Data excerpts Start Marker

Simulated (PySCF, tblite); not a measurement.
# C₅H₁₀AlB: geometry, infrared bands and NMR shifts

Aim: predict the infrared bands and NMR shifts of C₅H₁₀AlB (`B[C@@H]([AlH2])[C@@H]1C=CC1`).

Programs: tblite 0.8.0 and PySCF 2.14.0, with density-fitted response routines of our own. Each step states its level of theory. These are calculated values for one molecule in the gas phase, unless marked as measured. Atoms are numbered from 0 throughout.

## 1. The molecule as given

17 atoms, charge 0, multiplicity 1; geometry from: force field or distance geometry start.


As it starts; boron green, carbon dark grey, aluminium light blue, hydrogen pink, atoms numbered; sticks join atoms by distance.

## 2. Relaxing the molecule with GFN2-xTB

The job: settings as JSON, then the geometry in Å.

Data excerpts End Marker

Work instruction: Please print exactly what appears from the first line of the data through the line with "## 2. Relaxing the molecule with GFN2-xTB", including both of those lines and nothing past them.

Solution:
Simulated (PySCF, tblite); not a measurement.
# C₅H₁₀AlB: geometry, infrared bands and NMR shifts

Aim: predict the infrared bands and NMR shifts of C₅H₁₀AlB (`B[C@@H]([AlH2])[C@@H]1C=CC1`).

Programs: tblite 0.8.0 and PySCF 2.14.0, with density-fitted response routines of our own. Each step states its level of theory. These are calculated values for one molecule in the gas phase, unless marked as measured. Atoms are numbered from 0 throughout.

## 1. The molecule as given

17 atoms, charge 0, multiplicity 1; geometry from: force field or distance geometry start.


As it starts; boron green, carbon dark grey, aluminium light blue, hydrogen pink, atoms numbered; sticks join atoms by distance.

## 2. Relaxing the molecule with GFN2-xTB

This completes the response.